**Work request**
Copy the data below verbatim, leaving no line out.

**Extracted material**
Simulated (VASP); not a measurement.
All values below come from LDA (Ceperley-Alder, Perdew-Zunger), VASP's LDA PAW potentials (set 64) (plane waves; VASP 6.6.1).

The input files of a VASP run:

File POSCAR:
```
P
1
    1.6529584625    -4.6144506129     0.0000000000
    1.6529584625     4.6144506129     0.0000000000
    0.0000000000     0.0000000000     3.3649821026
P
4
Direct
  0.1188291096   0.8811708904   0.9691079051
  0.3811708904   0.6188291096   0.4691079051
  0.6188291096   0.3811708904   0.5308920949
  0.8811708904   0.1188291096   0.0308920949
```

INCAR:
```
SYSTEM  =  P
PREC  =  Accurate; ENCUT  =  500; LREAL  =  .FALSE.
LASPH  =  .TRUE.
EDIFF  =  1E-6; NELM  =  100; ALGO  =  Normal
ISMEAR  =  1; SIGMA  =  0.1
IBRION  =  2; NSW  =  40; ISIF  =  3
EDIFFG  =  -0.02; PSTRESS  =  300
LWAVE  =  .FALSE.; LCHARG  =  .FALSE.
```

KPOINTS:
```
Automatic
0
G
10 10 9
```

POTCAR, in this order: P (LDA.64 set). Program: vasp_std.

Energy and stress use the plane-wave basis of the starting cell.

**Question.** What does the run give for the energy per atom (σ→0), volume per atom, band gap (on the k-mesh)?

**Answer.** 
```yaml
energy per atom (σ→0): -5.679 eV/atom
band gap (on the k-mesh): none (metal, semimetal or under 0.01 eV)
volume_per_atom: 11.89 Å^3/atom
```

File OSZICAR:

**Exercise solution**
Simulated (VASP); not a measurement.
All values below come from LDA (Ceperley-Alder, Perdew-Zunger), VASP's LDA PAW potentials (set 64) (plane waves; VASP 6.6.1).

The input files of a VASP run:

File POSCAR:
```
P
1
    1.6529584625    -4.6144506129     0.0000000000
    1.6529584625     4.6144506129     0.0000000000
    0.0000000000     0.0000000000     3.3649821026
P
4
Direct
  0.1188291096   0.8811708904   0.9691079051
  0.3811708904   0.6188291096   0.4691079051
  0.6188291096   0.3811708904   0.5308920949
  0.8811708904   0.1188291096   0.0308920949
```

INCAR:
```
SYSTEM  =  P
PREC  =  Accurate; ENCUT  =  500; LREAL  =  .FALSE.
LASPH  =  .TRUE.
EDIFF  =  1E-6; NELM  =  100; ALGO  =  Normal
ISMEAR  =  1; SIGMA  =  0.1
IBRION  =  2; NSW  =  40; ISIF  =  3
EDIFFG  =  -0.02; PSTRESS  =  300
LWAVE  =  .FALSE.; LCHARG  =  .FALSE.
```

KPOINTS:
```
Automatic
0
G
10 10 9
```

POTCAR, in this order: P (LDA.64 set). Program: vasp_std.

Energy and stress use the plane-wave basis of the starting cell.

**Question.** What does the run give for the energy per atom (σ→0), volume per atom, band gap (on the k-mesh)?

**Answer.** 
```yaml
energy per atom (σ→0): -5.679 eV/atom
band gap (on the k-mesh): none (metal, semimetal or under 0.01 eV)
volume_per_atom: 11.89 Å^3/atom
```

File OSZICAR:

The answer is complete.